##### Records supplied #####

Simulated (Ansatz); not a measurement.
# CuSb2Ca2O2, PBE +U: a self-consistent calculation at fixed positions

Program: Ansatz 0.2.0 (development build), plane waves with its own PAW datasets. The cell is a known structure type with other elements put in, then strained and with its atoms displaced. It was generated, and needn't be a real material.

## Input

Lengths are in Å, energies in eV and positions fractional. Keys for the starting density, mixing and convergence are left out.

#####

■ Task item ■
Transcribe exactly, and only, the lines from the opening line of the records through the line containing "# CuSb2Ca2O2, PBE".

■ Expected answer ■
Simulated (Ansatz); not a measurement.
# CuSb2Ca2O2, PBE +U: a self-consistent calculation at fixed positions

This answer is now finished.